_Work request:_
What is wanted is an exact copy of the lines from the top of the listing through the line containing "The geometry is".

Records provided section start

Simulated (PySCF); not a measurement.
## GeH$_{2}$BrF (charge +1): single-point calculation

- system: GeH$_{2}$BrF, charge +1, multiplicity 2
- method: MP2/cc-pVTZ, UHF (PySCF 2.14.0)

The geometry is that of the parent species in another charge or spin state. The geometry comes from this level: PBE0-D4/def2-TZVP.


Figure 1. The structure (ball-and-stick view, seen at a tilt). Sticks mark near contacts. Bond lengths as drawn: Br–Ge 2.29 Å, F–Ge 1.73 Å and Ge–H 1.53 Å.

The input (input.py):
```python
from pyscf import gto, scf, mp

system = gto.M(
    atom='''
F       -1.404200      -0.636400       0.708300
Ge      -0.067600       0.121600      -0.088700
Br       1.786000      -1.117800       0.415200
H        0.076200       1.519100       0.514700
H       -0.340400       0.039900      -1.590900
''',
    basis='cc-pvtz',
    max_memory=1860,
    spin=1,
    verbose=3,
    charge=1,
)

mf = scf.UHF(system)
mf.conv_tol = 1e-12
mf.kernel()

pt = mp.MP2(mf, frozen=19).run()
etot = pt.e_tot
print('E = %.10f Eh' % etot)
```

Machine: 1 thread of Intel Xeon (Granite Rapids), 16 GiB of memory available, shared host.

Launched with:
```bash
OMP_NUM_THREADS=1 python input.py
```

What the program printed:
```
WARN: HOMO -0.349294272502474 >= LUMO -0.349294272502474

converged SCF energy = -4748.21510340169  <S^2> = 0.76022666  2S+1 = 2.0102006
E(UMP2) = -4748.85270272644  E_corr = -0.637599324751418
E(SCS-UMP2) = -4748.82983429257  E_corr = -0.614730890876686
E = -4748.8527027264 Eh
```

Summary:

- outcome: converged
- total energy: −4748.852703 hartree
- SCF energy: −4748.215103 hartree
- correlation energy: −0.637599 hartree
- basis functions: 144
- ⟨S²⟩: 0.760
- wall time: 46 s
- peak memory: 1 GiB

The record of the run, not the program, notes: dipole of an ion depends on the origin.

Records provided section end

_Exercise solution:_
Simulated (PySCF); not a measurement.
## GeH$_{2}$BrF (charge +1): single-point calculation

- system: GeH$_{2}$BrF, charge +1, multiplicity 2
- method: MP2/cc-pVTZ, UHF (PySCF 2.14.0)

The geometry is that of the parent species in another charge or spin state. The geometry comes from this level: PBE0-D4/def2-TZVP.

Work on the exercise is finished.